***

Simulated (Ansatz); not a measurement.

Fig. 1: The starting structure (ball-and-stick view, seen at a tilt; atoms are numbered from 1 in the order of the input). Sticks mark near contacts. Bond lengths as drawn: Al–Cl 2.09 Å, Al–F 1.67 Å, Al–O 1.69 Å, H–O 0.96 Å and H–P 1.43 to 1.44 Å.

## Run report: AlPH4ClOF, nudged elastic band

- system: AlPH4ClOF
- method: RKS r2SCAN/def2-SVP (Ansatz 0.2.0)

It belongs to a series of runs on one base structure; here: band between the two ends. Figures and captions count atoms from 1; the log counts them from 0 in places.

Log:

***

Work request
Lines from the top of the entries through the line with "It belongs to" are to be transcribed exactly, and nothing more.

Exercise result
Simulated (Ansatz); not a measurement.

Fig. 1: The starting structure (ball-and-stick view, seen at a tilt; atoms are numbered from 1 in the order of the input). Sticks mark near contacts. Bond lengths as drawn: Al–Cl 2.09 Å, Al–F 1.67 Å, Al–O 1.69 Å, H–O 0.96 Å and H–P 1.43 to 1.44 Å.

## Run report: AlPH4ClOF, nudged elastic band

- system: AlPH4ClOF
- method: RKS r2SCAN/def2-SVP (Ansatz 0.2.0)

It belongs to a series of runs on one base structure; here: band between the two ends. Figures and captions count atoms from 1; the log counts them from 0 in places.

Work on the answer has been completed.